───── INFORMATION GIVEN ─────
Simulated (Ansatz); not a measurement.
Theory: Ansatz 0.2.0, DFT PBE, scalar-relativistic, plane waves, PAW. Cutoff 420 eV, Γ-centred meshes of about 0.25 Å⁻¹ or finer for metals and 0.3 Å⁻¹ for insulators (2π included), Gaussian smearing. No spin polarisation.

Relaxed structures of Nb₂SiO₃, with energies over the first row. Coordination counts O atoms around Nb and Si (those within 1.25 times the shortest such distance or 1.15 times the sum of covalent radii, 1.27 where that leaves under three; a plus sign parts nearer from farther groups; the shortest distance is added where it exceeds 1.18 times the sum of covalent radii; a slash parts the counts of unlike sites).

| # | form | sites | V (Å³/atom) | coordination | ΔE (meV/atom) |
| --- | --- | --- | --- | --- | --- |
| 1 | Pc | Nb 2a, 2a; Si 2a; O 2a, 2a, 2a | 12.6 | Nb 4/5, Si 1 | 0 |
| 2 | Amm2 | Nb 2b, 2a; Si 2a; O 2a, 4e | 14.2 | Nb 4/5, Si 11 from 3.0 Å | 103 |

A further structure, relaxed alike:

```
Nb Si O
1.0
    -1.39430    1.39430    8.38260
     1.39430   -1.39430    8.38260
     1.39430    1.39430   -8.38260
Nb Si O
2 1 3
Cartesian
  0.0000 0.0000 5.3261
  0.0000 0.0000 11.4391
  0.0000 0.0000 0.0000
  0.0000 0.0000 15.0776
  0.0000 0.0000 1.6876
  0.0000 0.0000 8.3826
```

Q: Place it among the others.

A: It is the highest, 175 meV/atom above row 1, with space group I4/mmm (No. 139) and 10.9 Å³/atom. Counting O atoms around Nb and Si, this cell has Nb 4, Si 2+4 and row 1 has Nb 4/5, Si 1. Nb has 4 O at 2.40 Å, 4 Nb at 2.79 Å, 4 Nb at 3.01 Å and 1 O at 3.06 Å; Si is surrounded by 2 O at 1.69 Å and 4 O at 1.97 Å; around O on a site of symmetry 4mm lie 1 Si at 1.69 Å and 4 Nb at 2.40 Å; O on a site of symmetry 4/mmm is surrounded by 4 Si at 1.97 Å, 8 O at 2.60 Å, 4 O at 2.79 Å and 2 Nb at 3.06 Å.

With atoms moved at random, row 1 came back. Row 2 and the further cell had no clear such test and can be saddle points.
─────

The expected output is the exact run of lines from the start of the entries through the line with "Theory: Ansatz 0.2.0, DFT", inclusive.

Simulated (Ansatz); not a measurement.
Theory: Ansatz 0.2.0, DFT PBE, scalar-relativistic, plane waves, PAW. Cutoff 420 eV, Γ-centred meshes of about 0.25 Å⁻¹ or finer for metals and 0.3 Å⁻¹ for insulators (2π included), Gaussian smearing. No spin polarisation.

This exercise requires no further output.